Every line of the data is to be transcribed as it stands.

= = = = =

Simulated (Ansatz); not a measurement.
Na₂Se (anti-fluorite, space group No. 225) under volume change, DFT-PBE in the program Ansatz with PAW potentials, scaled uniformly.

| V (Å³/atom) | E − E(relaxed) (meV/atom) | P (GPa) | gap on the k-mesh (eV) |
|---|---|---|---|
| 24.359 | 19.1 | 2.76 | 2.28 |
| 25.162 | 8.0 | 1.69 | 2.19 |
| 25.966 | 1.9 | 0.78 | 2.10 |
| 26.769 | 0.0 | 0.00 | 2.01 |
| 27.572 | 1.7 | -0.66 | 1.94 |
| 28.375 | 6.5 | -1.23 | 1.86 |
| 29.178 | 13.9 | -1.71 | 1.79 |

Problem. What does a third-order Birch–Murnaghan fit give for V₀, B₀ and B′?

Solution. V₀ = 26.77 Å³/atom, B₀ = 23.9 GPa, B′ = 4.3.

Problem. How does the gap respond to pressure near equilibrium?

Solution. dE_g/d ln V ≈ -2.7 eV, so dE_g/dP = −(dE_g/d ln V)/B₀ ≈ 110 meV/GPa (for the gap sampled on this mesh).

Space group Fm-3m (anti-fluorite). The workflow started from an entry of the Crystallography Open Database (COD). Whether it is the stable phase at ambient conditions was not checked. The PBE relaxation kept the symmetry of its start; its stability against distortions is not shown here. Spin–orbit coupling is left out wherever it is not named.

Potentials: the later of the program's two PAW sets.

= = = = =

**TASK SOLUTION:**
Simulated (Ansatz); not a measurement.
Na₂Se (anti-fluorite, space group No. 225) under volume change, DFT-PBE in the program Ansatz with PAW potentials, scaled uniformly.

| V (Å³/atom) | E − E(relaxed) (meV/atom) | P (GPa) | gap on the k-mesh (eV) |
|---|---|---|---|
| 24.359 | 19.1 | 2.76 | 2.28 |
| 25.162 | 8.0 | 1.69 | 2.19 |
| 25.966 | 1.9 | 0.78 | 2.10 |
| 26.769 | 0.0 | 0.00 | 2.01 |
| 27.572 | 1.7 | -0.66 | 1.94 |
| 28.375 | 6.5 | -1.23 | 1.86 |
| 29.178 | 13.9 | -1.71 | 1.79 |

Problem. What does a third-order Birch–Murnaghan fit give for V₀, B₀ and B′?

Solution. V₀ = 26.77 Å³/atom, B₀ = 23.9 GPa, B′ = 4.3.

Problem. How does the gap respond to pressure near equilibrium?

Solution. dE_g/d ln V ≈ -2.7 eV, so dE_g/dP = −(dE_g/d ln V)/B₀ ≈ 110 meV/GPa (for the gap sampled on this mesh).

Space group Fm-3m (anti-fluorite). The workflow started from an entry of the Crystallography Open Database (COD). Whether it is the stable phase at ambient conditions was not checked. The PBE relaxation kept the symmetry of its start; its stability against distortions is not shown here. Spin–orbit coupling is left out wherever it is not named.

Potentials: the later of the program's two PAW sets.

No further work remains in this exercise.